Work order:
Exactly as written, copy the lines that run from the start of the data below to the line containing "# H2Y2C, r2SCAN: a", both ends included.

Records provided:
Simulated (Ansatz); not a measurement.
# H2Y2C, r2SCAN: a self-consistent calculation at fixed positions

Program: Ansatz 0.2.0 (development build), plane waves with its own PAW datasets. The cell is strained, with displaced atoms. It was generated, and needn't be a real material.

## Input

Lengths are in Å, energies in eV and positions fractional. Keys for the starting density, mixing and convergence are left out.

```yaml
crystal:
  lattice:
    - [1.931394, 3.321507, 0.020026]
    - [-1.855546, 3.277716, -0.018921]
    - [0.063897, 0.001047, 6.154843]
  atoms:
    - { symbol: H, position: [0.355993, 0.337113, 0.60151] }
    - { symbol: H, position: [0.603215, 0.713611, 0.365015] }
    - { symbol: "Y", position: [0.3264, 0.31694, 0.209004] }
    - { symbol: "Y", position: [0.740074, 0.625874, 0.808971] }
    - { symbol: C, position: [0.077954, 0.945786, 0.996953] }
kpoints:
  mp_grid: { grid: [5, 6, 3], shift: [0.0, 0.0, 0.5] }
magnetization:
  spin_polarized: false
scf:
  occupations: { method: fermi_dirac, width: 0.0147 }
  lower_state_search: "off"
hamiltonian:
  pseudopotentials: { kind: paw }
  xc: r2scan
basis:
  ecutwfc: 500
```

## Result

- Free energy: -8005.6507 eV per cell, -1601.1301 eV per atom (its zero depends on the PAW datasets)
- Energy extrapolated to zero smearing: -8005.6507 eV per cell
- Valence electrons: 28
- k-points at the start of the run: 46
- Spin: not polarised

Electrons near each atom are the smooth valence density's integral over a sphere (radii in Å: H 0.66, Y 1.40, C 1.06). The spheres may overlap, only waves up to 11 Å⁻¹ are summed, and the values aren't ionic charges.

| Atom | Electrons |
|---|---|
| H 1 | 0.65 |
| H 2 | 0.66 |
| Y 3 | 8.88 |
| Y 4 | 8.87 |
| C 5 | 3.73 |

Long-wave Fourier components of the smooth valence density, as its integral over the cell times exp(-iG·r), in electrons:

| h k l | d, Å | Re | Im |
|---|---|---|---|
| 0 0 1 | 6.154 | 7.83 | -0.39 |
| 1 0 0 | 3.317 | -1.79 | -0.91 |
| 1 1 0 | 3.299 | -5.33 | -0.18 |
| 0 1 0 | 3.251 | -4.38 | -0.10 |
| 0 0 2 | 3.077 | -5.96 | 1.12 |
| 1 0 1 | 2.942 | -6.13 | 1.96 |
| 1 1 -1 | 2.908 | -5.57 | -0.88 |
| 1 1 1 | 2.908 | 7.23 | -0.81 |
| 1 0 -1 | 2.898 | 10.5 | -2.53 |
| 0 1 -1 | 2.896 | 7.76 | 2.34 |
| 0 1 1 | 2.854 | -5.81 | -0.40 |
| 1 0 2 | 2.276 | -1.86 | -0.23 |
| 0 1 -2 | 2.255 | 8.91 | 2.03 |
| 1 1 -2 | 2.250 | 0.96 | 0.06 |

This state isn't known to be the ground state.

Task output:
Simulated (Ansatz); not a measurement.
# H2Y2C, r2SCAN: a self-consistent calculation at fixed positions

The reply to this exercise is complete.